◇ ◇ ◇
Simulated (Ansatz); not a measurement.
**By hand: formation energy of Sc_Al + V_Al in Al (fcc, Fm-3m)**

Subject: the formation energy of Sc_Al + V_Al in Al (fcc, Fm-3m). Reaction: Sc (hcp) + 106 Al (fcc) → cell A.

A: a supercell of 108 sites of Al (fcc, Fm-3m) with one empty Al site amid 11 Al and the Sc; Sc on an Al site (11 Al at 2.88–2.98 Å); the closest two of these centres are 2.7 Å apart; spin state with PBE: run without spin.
◇ ◇ ◇

Repeat the lines from the first one in the records through the line containing "Subject: the formation", exactly as written, and nothing else.

- EXERCISE RESPONSE
Simulated (Ansatz); not a measurement.
**By hand: formation energy of Sc_Al + V_Al in Al (fcc, Fm-3m)**

Subject: the formation energy of Sc_Al + V_Al in Al (fcc, Fm-3m). Reaction: Sc (hcp) + 106 Al (fcc) → cell A.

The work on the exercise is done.